= Dataset extract =
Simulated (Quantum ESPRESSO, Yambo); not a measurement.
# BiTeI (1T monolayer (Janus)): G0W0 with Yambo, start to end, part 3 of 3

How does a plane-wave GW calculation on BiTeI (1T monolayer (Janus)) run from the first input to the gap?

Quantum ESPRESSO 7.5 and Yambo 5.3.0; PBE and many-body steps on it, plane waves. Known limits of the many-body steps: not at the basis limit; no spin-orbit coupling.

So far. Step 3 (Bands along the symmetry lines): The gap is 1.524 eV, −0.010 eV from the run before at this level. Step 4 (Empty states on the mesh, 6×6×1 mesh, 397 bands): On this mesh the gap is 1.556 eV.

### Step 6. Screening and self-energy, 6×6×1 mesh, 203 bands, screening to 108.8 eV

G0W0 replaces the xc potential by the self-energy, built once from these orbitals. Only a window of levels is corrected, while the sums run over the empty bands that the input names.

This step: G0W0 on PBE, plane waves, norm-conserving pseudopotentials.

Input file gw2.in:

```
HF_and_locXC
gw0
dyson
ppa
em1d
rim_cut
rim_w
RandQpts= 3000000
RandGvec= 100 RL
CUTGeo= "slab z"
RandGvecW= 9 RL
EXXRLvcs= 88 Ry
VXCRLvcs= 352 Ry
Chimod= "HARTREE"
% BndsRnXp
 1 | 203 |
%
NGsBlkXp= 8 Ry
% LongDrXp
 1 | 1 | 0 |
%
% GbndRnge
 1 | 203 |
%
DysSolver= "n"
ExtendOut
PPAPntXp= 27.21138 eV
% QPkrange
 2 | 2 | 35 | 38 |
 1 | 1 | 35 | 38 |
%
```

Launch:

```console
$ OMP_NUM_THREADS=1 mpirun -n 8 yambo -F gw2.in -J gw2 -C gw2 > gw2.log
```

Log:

= Assigned task =
Beginning with the very first line of the material, please return exactly each line down to and including the one with "### Step 6.".

= Task result =
Simulated (Quantum ESPRESSO, Yambo); not a measurement.
# BiTeI (1T monolayer (Janus)): G0W0 with Yambo, start to end, part 3 of 3

How does a plane-wave GW calculation on BiTeI (1T monolayer (Janus)) run from the first input to the gap?

Quantum ESPRESSO 7.5 and Yambo 5.3.0; PBE and many-body steps on it, plane waves. Known limits of the many-body steps: not at the basis limit; no spin-orbit coupling.

So far. Step 3 (Bands along the symmetry lines): The gap is 1.524 eV, −0.010 eV from the run before at this level. Step 4 (Empty states on the mesh, 6×6×1 mesh, 397 bands): On this mesh the gap is 1.556 eV.

### Step 6. Screening and self-energy, 6×6×1 mesh, 203 bands, screening to 108.8 eV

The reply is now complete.